◆ Exercise ◆
Only the lines below, from the one with "It takes space" through the one with "A structure generator", are to be written out, exactly.

————————

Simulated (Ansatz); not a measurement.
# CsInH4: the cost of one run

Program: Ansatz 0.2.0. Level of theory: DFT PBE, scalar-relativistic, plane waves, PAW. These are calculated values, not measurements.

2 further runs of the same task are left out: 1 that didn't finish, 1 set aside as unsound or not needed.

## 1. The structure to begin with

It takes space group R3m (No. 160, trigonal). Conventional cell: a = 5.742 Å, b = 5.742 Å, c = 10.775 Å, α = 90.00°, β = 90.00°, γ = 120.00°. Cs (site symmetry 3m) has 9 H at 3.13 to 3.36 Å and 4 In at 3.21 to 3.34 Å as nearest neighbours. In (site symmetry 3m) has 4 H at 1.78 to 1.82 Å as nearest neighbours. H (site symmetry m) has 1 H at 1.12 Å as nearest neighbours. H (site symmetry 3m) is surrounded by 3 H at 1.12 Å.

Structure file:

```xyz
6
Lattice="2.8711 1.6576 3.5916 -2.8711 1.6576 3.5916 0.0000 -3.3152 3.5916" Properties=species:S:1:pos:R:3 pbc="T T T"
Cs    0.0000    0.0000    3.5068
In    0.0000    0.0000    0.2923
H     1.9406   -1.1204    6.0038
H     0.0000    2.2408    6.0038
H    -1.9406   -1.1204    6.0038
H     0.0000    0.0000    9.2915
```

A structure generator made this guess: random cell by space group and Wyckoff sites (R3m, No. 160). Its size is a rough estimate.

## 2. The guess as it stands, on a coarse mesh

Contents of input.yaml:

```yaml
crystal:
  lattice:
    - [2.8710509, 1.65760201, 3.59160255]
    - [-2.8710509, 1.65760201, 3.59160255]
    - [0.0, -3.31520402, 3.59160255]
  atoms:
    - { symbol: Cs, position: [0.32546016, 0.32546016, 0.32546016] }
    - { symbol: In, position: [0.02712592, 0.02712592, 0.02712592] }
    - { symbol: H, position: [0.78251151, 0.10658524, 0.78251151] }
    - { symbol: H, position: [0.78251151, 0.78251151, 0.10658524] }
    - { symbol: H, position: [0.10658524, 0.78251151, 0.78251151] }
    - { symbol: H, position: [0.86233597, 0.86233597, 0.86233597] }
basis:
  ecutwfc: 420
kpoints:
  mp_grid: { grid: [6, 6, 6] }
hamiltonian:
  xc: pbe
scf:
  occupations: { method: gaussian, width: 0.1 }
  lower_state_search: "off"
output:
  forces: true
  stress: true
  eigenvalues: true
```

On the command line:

————————

◆ Your solution ◆
It takes space group R3m (No. 160, trigonal). Conventional cell: a = 5.742 Å, b = 5.742 Å, c = 10.775 Å, α = 90.00°, β = 90.00°, γ = 120.00°. Cs (site symmetry 3m) has 9 H at 3.13 to 3.36 Å and 4 In at 3.21 to 3.34 Å as nearest neighbours. In (site symmetry 3m) has 4 H at 1.78 to 1.82 Å as nearest neighbours. H (site symmetry m) has 1 H at 1.12 Å as nearest neighbours. H (site symmetry 3m) is surrounded by 3 H at 1.12 Å.

Structure file:

```xyz
6
Lattice="2.8711 1.6576 3.5916 -2.8711 1.6576 3.5916 0.0000 -3.3152 3.5916" Properties=species:S:1:pos:R:3 pbc="T T T"
Cs    0.0000    0.0000    3.5068
In    0.0000    0.0000    0.2923
H     1.9406   -1.1204    6.0038
H     0.0000    2.2408    6.0038
H    -1.9406   -1.1204    6.0038
H     0.0000    0.0000    9.2915
```

A structure generator made this guess: random cell by space group and Wyckoff sites (R3m, No. 160). Its size is a rough estimate.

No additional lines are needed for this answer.